• _Work request_
Below are several records. Retype exactly those lines running from the one with "Give the Mulliken charges atom by atom." through the one with "Answer: −8.67 eV.", end lines included, and no others.

—————

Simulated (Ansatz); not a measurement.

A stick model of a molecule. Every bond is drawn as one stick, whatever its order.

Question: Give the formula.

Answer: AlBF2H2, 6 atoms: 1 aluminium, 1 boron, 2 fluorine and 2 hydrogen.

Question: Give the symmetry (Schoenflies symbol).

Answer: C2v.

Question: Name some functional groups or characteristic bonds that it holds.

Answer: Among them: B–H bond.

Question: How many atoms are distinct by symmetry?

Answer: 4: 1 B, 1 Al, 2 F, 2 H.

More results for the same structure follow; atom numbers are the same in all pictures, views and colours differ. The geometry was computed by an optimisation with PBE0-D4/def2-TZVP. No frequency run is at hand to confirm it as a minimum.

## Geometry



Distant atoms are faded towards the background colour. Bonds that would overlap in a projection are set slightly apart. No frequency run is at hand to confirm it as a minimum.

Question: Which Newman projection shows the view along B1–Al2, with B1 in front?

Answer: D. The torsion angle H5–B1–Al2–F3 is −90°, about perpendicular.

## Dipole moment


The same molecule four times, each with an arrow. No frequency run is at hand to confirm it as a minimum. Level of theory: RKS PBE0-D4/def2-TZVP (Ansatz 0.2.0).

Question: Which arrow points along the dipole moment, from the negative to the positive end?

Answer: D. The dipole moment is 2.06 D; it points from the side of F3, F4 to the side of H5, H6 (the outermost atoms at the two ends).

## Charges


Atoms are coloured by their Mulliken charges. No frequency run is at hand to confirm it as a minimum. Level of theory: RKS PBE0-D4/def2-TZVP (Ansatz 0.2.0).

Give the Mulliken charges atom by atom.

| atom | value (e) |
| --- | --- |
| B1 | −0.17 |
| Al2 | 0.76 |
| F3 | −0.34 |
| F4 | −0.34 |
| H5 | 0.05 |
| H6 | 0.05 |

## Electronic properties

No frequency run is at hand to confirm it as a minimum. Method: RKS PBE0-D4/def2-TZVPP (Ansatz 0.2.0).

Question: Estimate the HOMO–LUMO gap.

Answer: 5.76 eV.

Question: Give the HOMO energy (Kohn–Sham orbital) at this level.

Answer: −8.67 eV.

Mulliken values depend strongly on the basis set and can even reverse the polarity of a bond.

—————

• _Exercise result_
Give the Mulliken charges atom by atom.

| atom | value (e) |
| --- | --- |
| B1 | −0.17 |
| Al2 | 0.76 |
| F3 | −0.34 |
| F4 | −0.34 |
| H5 | 0.05 |
| H6 | 0.05 |

## Electronic properties

No frequency run is at hand to confirm it as a minimum. Method: RKS PBE0-D4/def2-TZVPP (Ansatz 0.2.0).

Question: Estimate the HOMO–LUMO gap.

Answer: 5.76 eV.

Question: Give the HOMO energy (Kohn–Sham orbital) at this level.

Answer: −8.67 eV.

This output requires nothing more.